========================================================================

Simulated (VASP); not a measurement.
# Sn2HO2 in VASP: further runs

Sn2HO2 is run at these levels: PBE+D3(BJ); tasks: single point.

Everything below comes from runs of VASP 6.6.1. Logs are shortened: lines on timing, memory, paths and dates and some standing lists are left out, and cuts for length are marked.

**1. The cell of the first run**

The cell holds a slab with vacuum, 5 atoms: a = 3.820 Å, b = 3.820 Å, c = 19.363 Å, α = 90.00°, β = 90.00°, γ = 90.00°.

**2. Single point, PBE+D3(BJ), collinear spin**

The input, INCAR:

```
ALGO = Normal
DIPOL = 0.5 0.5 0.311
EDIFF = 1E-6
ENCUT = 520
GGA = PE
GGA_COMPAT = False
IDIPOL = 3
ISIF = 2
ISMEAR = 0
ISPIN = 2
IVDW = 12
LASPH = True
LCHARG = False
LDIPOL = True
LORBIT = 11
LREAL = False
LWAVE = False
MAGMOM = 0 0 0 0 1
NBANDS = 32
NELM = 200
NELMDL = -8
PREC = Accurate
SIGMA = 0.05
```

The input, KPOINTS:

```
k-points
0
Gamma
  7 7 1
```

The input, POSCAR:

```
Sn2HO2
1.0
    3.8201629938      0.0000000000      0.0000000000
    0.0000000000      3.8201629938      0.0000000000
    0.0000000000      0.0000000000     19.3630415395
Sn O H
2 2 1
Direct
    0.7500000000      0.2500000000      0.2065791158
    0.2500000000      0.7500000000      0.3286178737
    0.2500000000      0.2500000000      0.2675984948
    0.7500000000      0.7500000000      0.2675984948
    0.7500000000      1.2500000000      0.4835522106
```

========================================================================

Above are the records; from them, give again exactly the lines from the one containing "Sn2HO2 is run" through the one containing "the first run**", both included.

● Expected answer:
Sn2HO2 is run at these levels: PBE+D3(BJ); tasks: single point.

Everything below comes from runs of VASP 6.6.1. Logs are shortened: lines on timing, memory, paths and dates and some standing lists are left out, and cuts for length are marked.

**1. The cell of the first run**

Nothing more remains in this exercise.